##### Extracted entries #####
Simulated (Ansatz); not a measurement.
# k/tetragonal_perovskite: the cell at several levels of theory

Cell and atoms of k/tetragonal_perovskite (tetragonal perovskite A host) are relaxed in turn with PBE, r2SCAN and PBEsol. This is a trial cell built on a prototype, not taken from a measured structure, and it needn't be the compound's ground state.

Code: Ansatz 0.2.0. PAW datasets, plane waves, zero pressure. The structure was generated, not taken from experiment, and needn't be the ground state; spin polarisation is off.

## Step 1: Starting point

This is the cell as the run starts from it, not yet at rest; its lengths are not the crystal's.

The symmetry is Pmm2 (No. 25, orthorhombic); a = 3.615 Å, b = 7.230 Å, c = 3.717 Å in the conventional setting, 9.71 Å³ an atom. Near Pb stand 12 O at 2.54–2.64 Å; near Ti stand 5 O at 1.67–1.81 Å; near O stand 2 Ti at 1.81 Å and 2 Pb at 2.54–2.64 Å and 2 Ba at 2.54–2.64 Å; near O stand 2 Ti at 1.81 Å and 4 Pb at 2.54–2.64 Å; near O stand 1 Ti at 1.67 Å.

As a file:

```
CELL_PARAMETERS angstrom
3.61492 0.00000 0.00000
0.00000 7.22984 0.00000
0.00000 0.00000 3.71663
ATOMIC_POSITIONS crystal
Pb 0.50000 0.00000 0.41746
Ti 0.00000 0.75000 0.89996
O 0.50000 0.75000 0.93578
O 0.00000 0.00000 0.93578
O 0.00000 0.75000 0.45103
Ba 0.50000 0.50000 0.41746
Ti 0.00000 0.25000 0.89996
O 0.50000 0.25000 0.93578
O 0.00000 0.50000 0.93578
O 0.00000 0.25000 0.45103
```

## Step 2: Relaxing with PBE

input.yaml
#####

▶ [Assignment]: What is needed is an exact copy of the lines above, from the one containing "## Step 1: Starting point" through the one containing "## Step 2: Relaxing with PBE", with nothing added.

▶ [Answer section]:
## Step 1: Starting point

This is the cell as the run starts from it, not yet at rest; its lengths are not the crystal's.

The symmetry is Pmm2 (No. 25, orthorhombic); a = 3.615 Å, b = 7.230 Å, c = 3.717 Å in the conventional setting, 9.71 Å³ an atom. Near Pb stand 12 O at 2.54–2.64 Å; near Ti stand 5 O at 1.67–1.81 Å; near O stand 2 Ti at 1.81 Å and 2 Pb at 2.54–2.64 Å and 2 Ba at 2.54–2.64 Å; near O stand 2 Ti at 1.81 Å and 4 Pb at 2.54–2.64 Å; near O stand 1 Ti at 1.67 Å.

As a file:

```
CELL_PARAMETERS angstrom
3.61492 0.00000 0.00000
0.00000 7.22984 0.00000
0.00000 0.00000 3.71663
ATOMIC_POSITIONS crystal
Pb 0.50000 0.00000 0.41746
Ti 0.00000 0.75000 0.89996
O 0.50000 0.75000 0.93578
O 0.00000 0.00000 0.93578
O 0.00000 0.75000 0.45103
Ba 0.50000 0.50000 0.41746
Ti 0.00000 0.25000 0.89996
O 0.50000 0.25000 0.93578
O 0.00000 0.50000 0.93578
O 0.00000 0.25000 0.45103
```

## Step 2: Relaxing with PBE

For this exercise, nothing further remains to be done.